RAW DATA.
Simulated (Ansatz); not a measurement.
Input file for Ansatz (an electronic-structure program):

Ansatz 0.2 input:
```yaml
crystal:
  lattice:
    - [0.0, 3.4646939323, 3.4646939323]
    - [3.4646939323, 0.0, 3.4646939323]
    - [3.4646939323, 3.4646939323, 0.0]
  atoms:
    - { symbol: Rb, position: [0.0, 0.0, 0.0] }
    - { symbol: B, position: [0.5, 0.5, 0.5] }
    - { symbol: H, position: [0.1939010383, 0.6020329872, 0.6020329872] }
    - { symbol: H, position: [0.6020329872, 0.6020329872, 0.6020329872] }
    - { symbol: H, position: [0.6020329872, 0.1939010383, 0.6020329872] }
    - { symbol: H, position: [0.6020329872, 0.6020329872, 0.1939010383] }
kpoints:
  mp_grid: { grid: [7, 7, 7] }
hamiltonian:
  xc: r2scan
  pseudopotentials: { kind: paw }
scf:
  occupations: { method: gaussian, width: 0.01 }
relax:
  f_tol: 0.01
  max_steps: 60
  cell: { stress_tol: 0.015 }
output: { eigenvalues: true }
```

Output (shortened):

WORK INSTRUCTION.
What you return should match the data character for character.

EXERCISE RESULT.
Simulated (Ansatz); not a measurement.
Input file for Ansatz (an electronic-structure program):

Ansatz 0.2 input:
```yaml
crystal:
  lattice:
    - [0.0, 3.4646939323, 3.4646939323]
    - [3.4646939323, 0.0, 3.4646939323]
    - [3.4646939323, 3.4646939323, 0.0]
  atoms:
    - { symbol: Rb, position: [0.0, 0.0, 0.0] }
    - { symbol: B, position: [0.5, 0.5, 0.5] }
    - { symbol: H, position: [0.1939010383, 0.6020329872, 0.6020329872] }
    - { symbol: H, position: [0.6020329872, 0.6020329872, 0.6020329872] }
    - { symbol: H, position: [0.6020329872, 0.1939010383, 0.6020329872] }
    - { symbol: H, position: [0.6020329872, 0.6020329872, 0.1939010383] }
kpoints:
  mp_grid: { grid: [7, 7, 7] }
hamiltonian:
  xc: r2scan
  pseudopotentials: { kind: paw }
scf:
  occupations: { method: gaussian, width: 0.01 }
relax:
  f_tol: 0.01
  max_steps: 60
  cell: { stress_tol: 0.015 }
output: { eigenvalues: true }
```

Output (shortened):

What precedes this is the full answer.